WORK TASK:
An exact transcription of all the data is required.

________

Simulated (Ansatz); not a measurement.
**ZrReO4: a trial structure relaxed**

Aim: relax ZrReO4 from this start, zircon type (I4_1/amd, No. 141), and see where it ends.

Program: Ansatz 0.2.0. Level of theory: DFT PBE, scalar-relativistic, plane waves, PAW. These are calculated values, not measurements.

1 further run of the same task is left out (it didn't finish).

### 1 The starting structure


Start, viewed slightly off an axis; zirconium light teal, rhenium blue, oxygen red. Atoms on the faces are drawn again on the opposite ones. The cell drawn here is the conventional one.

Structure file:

________

TASK RESPONSE:
Simulated (Ansatz); not a measurement.
**ZrReO4: a trial structure relaxed**

Aim: relax ZrReO4 from this start, zircon type (I4_1/amd, No. 141), and see where it ends.

Program: Ansatz 0.2.0. Level of theory: DFT PBE, scalar-relativistic, plane waves, PAW. These are calculated values, not measurements.

1 further run of the same task is left out (it didn't finish).

### 1 The starting structure


Start, viewed slightly off an axis; zirconium light teal, rhenium blue, oxygen red. Atoms on the faces are drawn again on the opposite ones. The cell drawn here is the conventional one.

Structure file:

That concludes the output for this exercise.